• **EXERCISE**: Beginning with the opening line, restate the following material exactly, up through the line that contains "7.6 meV per atom".

§ §
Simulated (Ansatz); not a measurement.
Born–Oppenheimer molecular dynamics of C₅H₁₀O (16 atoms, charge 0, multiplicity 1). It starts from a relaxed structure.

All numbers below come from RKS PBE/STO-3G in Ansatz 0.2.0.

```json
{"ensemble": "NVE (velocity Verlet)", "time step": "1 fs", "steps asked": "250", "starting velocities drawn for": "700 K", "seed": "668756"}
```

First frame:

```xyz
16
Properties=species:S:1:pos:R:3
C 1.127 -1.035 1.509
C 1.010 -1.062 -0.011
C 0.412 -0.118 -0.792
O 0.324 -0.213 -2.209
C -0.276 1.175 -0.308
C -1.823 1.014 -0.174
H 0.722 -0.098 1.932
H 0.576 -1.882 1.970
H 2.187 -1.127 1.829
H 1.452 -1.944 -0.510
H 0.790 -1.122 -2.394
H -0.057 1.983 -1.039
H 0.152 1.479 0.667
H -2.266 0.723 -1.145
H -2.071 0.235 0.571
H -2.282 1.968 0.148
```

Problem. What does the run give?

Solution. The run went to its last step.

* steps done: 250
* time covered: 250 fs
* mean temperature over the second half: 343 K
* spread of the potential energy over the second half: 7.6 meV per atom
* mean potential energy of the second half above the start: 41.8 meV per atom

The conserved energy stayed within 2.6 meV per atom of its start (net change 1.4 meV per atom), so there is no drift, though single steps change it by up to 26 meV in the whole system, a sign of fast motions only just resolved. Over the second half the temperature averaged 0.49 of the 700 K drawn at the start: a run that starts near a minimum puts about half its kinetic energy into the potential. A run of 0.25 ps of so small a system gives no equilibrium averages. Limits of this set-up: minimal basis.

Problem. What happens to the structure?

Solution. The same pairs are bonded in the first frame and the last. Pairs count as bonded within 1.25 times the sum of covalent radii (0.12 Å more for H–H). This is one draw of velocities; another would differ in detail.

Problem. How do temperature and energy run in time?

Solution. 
§ §

• **REPLY**:
Simulated (Ansatz); not a measurement.
Born–Oppenheimer molecular dynamics of C₅H₁₀O (16 atoms, charge 0, multiplicity 1). It starts from a relaxed structure.

All numbers below come from RKS PBE/STO-3G in Ansatz 0.2.0.

```json
{"ensemble": "NVE (velocity Verlet)", "time step": "1 fs", "steps asked": "250", "starting velocities drawn for": "700 K", "seed": "668756"}
```

First frame:

```xyz
16
Properties=species:S:1:pos:R:3
C 1.127 -1.035 1.509
C 1.010 -1.062 -0.011
C 0.412 -0.118 -0.792
O 0.324 -0.213 -2.209
C -0.276 1.175 -0.308
C -1.823 1.014 -0.174
H 0.722 -0.098 1.932
H 0.576 -1.882 1.970
H 2.187 -1.127 1.829
H 1.452 -1.944 -0.510
H 0.790 -1.122 -2.394
H -0.057 1.983 -1.039
H 0.152 1.479 0.667
H -2.266 0.723 -1.145
H -2.071 0.235 0.571
H -2.282 1.968 0.148
```

Problem. What does the run give?

Solution. The run went to its last step.

* steps done: 250
* time covered: 250 fs
* mean temperature over the second half: 343 K
* spread of the potential energy over the second half: 7.6 meV per atom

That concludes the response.